─── Data to examine
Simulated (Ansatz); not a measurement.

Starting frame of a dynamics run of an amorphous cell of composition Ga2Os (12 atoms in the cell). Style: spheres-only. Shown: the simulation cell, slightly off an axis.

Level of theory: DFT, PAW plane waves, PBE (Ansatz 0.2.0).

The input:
──────

**Work order:** In full and word for word, set down the records shown above.

**Your response:**
Simulated (Ansatz); not a measurement.

Starting frame of a dynamics run of an amorphous cell of composition Ga2Os (12 atoms in the cell). Style: spheres-only. Shown: the simulation cell, slightly off an axis.

Level of theory: DFT, PAW plane waves, PBE (Ansatz 0.2.0).

The input:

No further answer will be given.